Keeping every line intact, repeat the data word for word.

SUPPLIED INFORMATION below:
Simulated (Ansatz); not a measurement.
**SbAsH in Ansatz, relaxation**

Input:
End of SUPPLIED INFORMATION.

**EXERCISE RESULT**
Simulated (Ansatz); not a measurement.
**SbAsH in Ansatz, relaxation**

Input:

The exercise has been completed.